Each entry in the listing must be set down again word for word.

* [DATA FOR ANALYSIS]:
- - -

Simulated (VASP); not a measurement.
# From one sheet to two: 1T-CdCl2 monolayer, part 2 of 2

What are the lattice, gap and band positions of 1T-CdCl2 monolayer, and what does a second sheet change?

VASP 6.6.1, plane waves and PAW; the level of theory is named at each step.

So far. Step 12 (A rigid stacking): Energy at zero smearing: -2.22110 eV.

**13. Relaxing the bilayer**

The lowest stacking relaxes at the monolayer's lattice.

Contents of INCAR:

- - -

* [RESULT]:
Simulated (VASP); not a measurement.
# From one sheet to two: 1T-CdCl2 monolayer, part 2 of 2

What are the lattice, gap and band positions of 1T-CdCl2 monolayer, and what does a second sheet change?

VASP 6.6.1, plane waves and PAW; the level of theory is named at each step.

So far. Step 12 (A rigid stacking): Energy at zero smearing: -2.22110 eV.

**13. Relaxing the bilayer**

The lowest stacking relaxes at the monolayer's lattice.

Contents of INCAR:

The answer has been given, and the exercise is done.